### SUPPLIED ENTRIES
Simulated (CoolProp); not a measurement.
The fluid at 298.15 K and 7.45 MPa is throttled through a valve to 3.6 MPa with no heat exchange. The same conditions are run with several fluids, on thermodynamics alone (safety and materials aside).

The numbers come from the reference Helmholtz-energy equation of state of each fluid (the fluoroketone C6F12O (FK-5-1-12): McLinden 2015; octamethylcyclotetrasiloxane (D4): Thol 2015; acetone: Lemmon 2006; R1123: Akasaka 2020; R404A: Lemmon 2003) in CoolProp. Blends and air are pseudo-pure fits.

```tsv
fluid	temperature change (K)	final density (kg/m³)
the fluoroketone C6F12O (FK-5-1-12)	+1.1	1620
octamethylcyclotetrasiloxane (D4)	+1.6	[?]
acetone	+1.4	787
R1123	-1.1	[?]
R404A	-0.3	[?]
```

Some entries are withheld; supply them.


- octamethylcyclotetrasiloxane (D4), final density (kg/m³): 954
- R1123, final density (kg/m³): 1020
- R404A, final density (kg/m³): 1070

### WORK REQUEST
Reproduce exactly the entries above, limited to the lines from the one with "The fluid at" through the one with "- R1123, final density (kg/m³): 1020", both included.

### REPLY
The fluid at 298.15 K and 7.45 MPa is throttled through a valve to 3.6 MPa with no heat exchange. The same conditions are run with several fluids, on thermodynamics alone (safety and materials aside).

The numbers come from the reference Helmholtz-energy equation of state of each fluid (the fluoroketone C6F12O (FK-5-1-12): McLinden 2015; octamethylcyclotetrasiloxane (D4): Thol 2015; acetone: Lemmon 2006; R1123: Akasaka 2020; R404A: Lemmon 2003) in CoolProp. Blends and air are pseudo-pure fits.

```tsv
fluid	temperature change (K)	final density (kg/m³)
the fluoroketone C6F12O (FK-5-1-12)	+1.1	1620
octamethylcyclotetrasiloxane (D4)	+1.6	[?]
acetone	+1.4	787
R1123	-1.1	[?]
R404A	-0.3	[?]
```

Some entries are withheld; supply them.


- octamethylcyclotetrasiloxane (D4), final density (kg/m³): 954
- R1123, final density (kg/m³): 1020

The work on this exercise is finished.